**Supplied material:**
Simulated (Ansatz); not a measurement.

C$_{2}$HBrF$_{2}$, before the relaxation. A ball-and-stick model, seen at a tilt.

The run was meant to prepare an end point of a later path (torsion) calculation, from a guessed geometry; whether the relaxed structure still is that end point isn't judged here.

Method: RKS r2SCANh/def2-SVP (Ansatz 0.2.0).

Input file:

**Work item:** Please print out every record exactly as it is written.

**Answer box:**
Simulated (Ansatz); not a measurement.

C$_{2}$HBrF$_{2}$, before the relaxation. A ball-and-stick model, seen at a tilt.

The run was meant to prepare an end point of a later path (torsion) calculation, from a guessed geometry; whether the relaxed structure still is that end point isn't judged here.

Method: RKS r2SCANh/def2-SVP (Ansatz 0.2.0).

Input file:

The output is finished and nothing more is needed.